Segment Start: Raw data

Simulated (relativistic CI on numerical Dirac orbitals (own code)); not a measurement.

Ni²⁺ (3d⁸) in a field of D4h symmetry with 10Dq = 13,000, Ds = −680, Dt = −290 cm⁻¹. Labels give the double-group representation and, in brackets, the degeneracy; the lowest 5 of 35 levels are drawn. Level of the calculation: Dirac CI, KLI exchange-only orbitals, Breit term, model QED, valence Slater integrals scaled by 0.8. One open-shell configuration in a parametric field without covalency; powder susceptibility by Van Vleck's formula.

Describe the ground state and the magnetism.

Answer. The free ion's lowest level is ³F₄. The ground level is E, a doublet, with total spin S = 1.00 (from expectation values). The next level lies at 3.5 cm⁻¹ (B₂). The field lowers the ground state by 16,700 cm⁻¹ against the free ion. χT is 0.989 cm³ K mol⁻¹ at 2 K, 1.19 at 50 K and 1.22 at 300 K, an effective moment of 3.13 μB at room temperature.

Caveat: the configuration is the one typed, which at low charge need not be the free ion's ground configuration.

Segment End: Raw data

-- Activity --
The lines from the start of the entries above through the line containing "Answer. The free" are the ones to return, please; copy them exactly and include both ends.

-- Your response --
Simulated (relativistic CI on numerical Dirac orbitals (own code)); not a measurement.

Ni²⁺ (3d⁸) in a field of D4h symmetry with 10Dq = 13,000, Ds = −680, Dt = −290 cm⁻¹. Labels give the double-group representation and, in brackets, the degeneracy; the lowest 5 of 35 levels are drawn. Level of the calculation: Dirac CI, KLI exchange-only orbitals, Breit term, model QED, valence Slater integrals scaled by 0.8. One open-shell configuration in a parametric field without covalency; powder susceptibility by Van Vleck's formula.

Describe the ground state and the magnetism.

Answer. The free ion's lowest level is ³F₄. The ground level is E, a doublet, with total spin S = 1.00 (from expectation values). The next level lies at 3.5 cm⁻¹ (B₂). The field lowers the ground state by 16,700 cm⁻¹ against the free ion. χT is 0.989 cm³ K mol⁻¹ at 2 K, 1.19 at 50 K and 1.22 at 300 K, an effective moment of 3.13 μB at room temperature.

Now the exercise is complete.